— MATERIAL PROVIDED —
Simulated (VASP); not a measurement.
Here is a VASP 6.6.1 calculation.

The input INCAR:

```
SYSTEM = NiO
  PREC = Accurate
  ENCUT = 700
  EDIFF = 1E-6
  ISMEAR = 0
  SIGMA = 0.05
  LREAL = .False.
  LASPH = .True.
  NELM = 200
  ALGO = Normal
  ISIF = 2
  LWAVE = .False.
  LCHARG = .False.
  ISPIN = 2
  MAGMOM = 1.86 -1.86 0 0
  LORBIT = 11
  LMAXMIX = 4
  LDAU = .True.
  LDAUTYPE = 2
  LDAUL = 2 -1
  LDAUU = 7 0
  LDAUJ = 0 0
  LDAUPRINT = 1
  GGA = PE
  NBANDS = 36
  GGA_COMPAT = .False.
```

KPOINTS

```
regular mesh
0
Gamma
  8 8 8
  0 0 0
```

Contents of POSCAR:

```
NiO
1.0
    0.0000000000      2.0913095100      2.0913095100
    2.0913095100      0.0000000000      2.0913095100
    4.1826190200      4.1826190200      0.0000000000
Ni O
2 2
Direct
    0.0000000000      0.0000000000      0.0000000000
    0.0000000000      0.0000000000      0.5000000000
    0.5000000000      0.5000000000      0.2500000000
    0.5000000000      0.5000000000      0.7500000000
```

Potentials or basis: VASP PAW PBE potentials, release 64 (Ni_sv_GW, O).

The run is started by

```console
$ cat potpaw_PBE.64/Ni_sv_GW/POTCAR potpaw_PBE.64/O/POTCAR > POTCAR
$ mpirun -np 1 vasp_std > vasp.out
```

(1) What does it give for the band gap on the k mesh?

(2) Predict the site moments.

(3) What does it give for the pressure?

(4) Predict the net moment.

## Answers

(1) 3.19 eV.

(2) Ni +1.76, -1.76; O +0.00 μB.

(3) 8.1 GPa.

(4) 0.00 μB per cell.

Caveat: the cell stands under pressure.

— ACTIVITY —
The expected response is the material above given again line by line, from its first line to the line holding "(4) 0.00 μB per cell.", inclusive.

— EXERCISE ANSWER —
Simulated (VASP); not a measurement.
Here is a VASP 6.6.1 calculation.

The input INCAR:

```
SYSTEM = NiO
  PREC = Accurate
  ENCUT = 700
  EDIFF = 1E-6
  ISMEAR = 0
  SIGMA = 0.05
  LREAL = .False.
  LASPH = .True.
  NELM = 200
  ALGO = Normal
  ISIF = 2
  LWAVE = .False.
  LCHARG = .False.
  ISPIN = 2
  MAGMOM = 1.86 -1.86 0 0
  LORBIT = 11
  LMAXMIX = 4
  LDAU = .True.
  LDAUTYPE = 2
  LDAUL = 2 -1
  LDAUU = 7 0
  LDAUJ = 0 0
  LDAUPRINT = 1
  GGA = PE
  NBANDS = 36
  GGA_COMPAT = .False.
```

KPOINTS

```
regular mesh
0
Gamma
  8 8 8
  0 0 0
```

Contents of POSCAR:

```
NiO
1.0
    0.0000000000      2.0913095100      2.0913095100
    2.0913095100      0.0000000000      2.0913095100
    4.1826190200      4.1826190200      0.0000000000
Ni O
2 2
Direct
    0.0000000000      0.0000000000      0.0000000000
    0.0000000000      0.0000000000      0.5000000000
    0.5000000000      0.5000000000      0.2500000000
    0.5000000000      0.5000000000      0.7500000000
```

Potentials or basis: VASP PAW PBE potentials, release 64 (Ni_sv_GW, O).

The run is started by

```console
$ cat potpaw_PBE.64/Ni_sv_GW/POTCAR potpaw_PBE.64/O/POTCAR > POTCAR
$ mpirun -np 1 vasp_std > vasp.out
```

(1) What does it give for the band gap on the k mesh?

(2) Predict the site moments.

(3) What does it give for the pressure?

(4) Predict the net moment.

## Answers

(1) 3.19 eV.

(2) Ni +1.76, -1.76; O +0.00 μB.

(3) 8.1 GPa.

(4) 0.00 μB per cell.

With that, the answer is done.